Supplied data
▬▬▬▬▬▬

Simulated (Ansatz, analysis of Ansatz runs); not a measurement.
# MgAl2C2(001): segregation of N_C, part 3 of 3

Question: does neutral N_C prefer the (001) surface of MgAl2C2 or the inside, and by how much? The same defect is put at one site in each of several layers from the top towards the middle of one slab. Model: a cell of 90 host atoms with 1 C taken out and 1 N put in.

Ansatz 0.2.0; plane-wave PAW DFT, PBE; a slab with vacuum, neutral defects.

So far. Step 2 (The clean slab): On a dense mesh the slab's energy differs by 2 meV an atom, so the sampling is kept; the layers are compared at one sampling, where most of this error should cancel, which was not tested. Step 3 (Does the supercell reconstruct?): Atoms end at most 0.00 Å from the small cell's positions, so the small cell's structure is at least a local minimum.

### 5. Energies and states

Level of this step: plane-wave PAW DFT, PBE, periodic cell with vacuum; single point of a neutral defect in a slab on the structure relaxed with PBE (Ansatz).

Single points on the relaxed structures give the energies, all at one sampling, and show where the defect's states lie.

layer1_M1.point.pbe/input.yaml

▬▬▬▬▬▬

Assigned task
Taking the entries above, restate exactly those lines that fall between the line with "Level of this" and the line with "Single points on", keeping both of those lines too.

Written reply
Level of this step: plane-wave PAW DFT, PBE, periodic cell with vacuum; single point of a neutral defect in a slab on the structure relaxed with PBE (Ansatz).

Single points on the relaxed structures give the energies, all at one sampling, and show where the defect's states lie.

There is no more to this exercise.